### WORK ORDER:
Print out the entries exactly, and include each one.

(MATERIAL SHOWN begins)

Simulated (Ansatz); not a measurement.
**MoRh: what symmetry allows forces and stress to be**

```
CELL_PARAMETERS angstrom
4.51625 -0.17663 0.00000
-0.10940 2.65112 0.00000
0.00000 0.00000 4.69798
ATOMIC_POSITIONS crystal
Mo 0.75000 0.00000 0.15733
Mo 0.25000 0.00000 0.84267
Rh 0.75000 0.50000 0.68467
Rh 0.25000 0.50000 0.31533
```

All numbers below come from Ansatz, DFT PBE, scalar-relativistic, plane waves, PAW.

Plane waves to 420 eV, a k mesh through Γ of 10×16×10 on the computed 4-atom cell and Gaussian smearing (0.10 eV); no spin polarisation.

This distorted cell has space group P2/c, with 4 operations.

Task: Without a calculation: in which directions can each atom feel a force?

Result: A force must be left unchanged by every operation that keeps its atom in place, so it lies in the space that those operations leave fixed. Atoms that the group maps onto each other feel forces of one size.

(MATERIAL SHOWN ends)

### EXERCISE SOLUTION:
Simulated (Ansatz); not a measurement.
**MoRh: what symmetry allows forces and stress to be**

```
CELL_PARAMETERS angstrom
4.51625 -0.17663 0.00000
-0.10940 2.65112 0.00000
0.00000 0.00000 4.69798
ATOMIC_POSITIONS crystal
Mo 0.75000 0.00000 0.15733
Mo 0.25000 0.00000 0.84267
Rh 0.75000 0.50000 0.68467
Rh 0.25000 0.50000 0.31533
```

All numbers below come from Ansatz, DFT PBE, scalar-relativistic, plane waves, PAW.

Plane waves to 420 eV, a k mesh through Γ of 10×16×10 on the computed 4-atom cell and Gaussian smearing (0.10 eV); no spin polarisation.

This distorted cell has space group P2/c, with 4 operations.

Task: Without a calculation: in which directions can each atom feel a force?

Result: A force must be left unchanged by every operation that keeps its atom in place, so it lies in the space that those operations leave fixed. Atoms that the group maps onto each other feel forces of one size.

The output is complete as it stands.